## Information provided

== Segment start ==

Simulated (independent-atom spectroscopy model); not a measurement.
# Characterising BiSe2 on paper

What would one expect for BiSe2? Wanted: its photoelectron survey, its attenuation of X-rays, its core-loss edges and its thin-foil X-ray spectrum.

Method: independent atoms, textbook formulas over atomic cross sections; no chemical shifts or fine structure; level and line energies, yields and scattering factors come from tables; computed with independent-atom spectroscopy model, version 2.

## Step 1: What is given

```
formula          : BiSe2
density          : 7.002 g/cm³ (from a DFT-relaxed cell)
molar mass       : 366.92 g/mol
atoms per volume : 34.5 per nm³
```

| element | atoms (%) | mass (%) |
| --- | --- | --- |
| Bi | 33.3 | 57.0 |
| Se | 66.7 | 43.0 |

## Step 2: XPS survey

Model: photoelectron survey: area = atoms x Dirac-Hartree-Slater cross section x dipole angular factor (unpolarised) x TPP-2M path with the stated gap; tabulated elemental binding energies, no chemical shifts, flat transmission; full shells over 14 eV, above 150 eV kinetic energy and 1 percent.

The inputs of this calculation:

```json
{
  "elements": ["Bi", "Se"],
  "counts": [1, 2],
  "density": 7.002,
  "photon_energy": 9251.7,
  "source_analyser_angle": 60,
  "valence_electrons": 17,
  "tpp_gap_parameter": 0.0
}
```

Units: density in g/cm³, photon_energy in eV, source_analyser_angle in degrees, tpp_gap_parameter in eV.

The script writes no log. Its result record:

== Segment end ==

## Brief
Only one part of the material above is to be transcribed, namely the lines starting with the line that has "atoms (%) | mass (%) |" and going on through the line that has "## Step 2: XPS survey", exactly as they stand.

## Task result
| element | atoms (%) | mass (%) |
| --- | --- | --- |
| Bi | 33.3 | 57.0 |
| Se | 66.7 | 43.0 |

## Step 2: XPS survey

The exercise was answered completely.